## [Work order]
The data should be transcribed in its entirety, word for word.

++++ Information shown ++++
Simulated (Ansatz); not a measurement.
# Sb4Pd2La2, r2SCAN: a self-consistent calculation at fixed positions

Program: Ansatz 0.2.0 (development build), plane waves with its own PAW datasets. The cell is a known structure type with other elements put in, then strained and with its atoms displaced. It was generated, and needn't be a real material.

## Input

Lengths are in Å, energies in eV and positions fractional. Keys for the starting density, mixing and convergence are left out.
++++

## [Task result]
Simulated (Ansatz); not a measurement.
# Sb4Pd2La2, r2SCAN: a self-consistent calculation at fixed positions

Program: Ansatz 0.2.0 (development build), plane waves with its own PAW datasets. The cell is a known structure type with other elements put in, then strained and with its atoms displaced. It was generated, and needn't be a real material.

## Input

Lengths are in Å, energies in eV and positions fractional. Keys for the starting density, mixing and convergence are left out.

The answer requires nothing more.